┄┄┄┄┄┄┄┄┄┄┄┄┄┄┄┄┄┄┄┄

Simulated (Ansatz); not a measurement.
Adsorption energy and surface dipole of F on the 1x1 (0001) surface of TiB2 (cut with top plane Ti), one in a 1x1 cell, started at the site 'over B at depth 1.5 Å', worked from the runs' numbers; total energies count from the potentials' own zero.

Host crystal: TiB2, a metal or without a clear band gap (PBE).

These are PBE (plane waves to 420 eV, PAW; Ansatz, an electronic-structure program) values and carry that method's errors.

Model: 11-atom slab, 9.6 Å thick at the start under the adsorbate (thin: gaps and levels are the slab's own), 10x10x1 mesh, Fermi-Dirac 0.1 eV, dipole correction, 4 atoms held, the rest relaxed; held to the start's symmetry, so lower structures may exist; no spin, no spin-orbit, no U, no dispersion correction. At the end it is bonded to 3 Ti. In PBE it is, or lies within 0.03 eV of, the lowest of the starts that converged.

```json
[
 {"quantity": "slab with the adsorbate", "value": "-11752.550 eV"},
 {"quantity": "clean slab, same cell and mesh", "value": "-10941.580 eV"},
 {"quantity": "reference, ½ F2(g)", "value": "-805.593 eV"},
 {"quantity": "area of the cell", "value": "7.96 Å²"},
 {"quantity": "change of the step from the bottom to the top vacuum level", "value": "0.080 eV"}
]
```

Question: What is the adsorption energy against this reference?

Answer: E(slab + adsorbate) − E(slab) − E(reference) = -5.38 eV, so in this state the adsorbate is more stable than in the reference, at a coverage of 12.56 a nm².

┄┄┄┄┄┄┄┄┄┄┄┄┄┄┄┄┄┄┄┄

● **WORK INSTRUCTION**: Nothing but the exact lines from the start of the material through the line holding "Question: What is", both included, belongs in the answer.

● **EXERCISE SOLUTION**:
Simulated (Ansatz); not a measurement.
Adsorption energy and surface dipole of F on the 1x1 (0001) surface of TiB2 (cut with top plane Ti), one in a 1x1 cell, started at the site 'over B at depth 1.5 Å', worked from the runs' numbers; total energies count from the potentials' own zero.

Host crystal: TiB2, a metal or without a clear band gap (PBE).

These are PBE (plane waves to 420 eV, PAW; Ansatz, an electronic-structure program) values and carry that method's errors.

Model: 11-atom slab, 9.6 Å thick at the start under the adsorbate (thin: gaps and levels are the slab's own), 10x10x1 mesh, Fermi-Dirac 0.1 eV, dipole correction, 4 atoms held, the rest relaxed; held to the start's symmetry, so lower structures may exist; no spin, no spin-orbit, no U, no dispersion correction. At the end it is bonded to 3 Ti. In PBE it is, or lies within 0.03 eV of, the lowest of the starts that converged.

```json
[
 {"quantity": "slab with the adsorbate", "value": "-11752.550 eV"},
 {"quantity": "clean slab, same cell and mesh", "value": "-10941.580 eV"},
 {"quantity": "reference, ½ F2(g)", "value": "-805.593 eV"},
 {"quantity": "area of the cell", "value": "7.96 Å²"},
 {"quantity": "change of the step from the bottom to the top vacuum level", "value": "0.080 eV"}
]
```

Question: What is the adsorption energy against this reference?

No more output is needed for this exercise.